■ **Action item**
Write out each entry once more so that it matches the original exactly.

■ **Extracted data**
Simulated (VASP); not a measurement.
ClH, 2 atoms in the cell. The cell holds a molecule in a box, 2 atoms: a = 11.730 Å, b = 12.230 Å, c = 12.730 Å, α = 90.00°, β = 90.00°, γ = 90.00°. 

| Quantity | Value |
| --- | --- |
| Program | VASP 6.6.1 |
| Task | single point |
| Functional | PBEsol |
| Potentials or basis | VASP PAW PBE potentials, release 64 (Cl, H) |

■ **Exercise solution**
Simulated (VASP); not a measurement.
ClH, 2 atoms in the cell. The cell holds a molecule in a box, 2 atoms: a = 11.730 Å, b = 12.230 Å, c = 12.730 Å, α = 90.00°, β = 90.00°, γ = 90.00°. 

| Quantity | Value |
| --- | --- |
| Program | VASP 6.6.1 |
| Task | single point |
| Functional | PBEsol |
| Potentials or basis | VASP PAW PBE potentials, release 64 (Cl, H) |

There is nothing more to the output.